WORK TASK:
Please reproduce verbatim the lines below, from the first through the one with "### 2 Script".

SOURCE INFORMATION:
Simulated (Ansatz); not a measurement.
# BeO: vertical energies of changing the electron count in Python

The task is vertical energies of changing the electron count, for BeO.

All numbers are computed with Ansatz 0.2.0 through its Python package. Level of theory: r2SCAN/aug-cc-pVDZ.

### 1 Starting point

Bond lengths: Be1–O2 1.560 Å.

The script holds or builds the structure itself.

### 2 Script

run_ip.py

EXERCISE RESPONSE:
Simulated (Ansatz); not a measurement.
# BeO: vertical energies of changing the electron count in Python

The task is vertical energies of changing the electron count, for BeO.

All numbers are computed with Ansatz 0.2.0 through its Python package. Level of theory: r2SCAN/aug-cc-pVDZ.

### 1 Starting point

Bond lengths: Be1–O2 1.560 Å.

The script holds or builds the structure itself.

### 2 Script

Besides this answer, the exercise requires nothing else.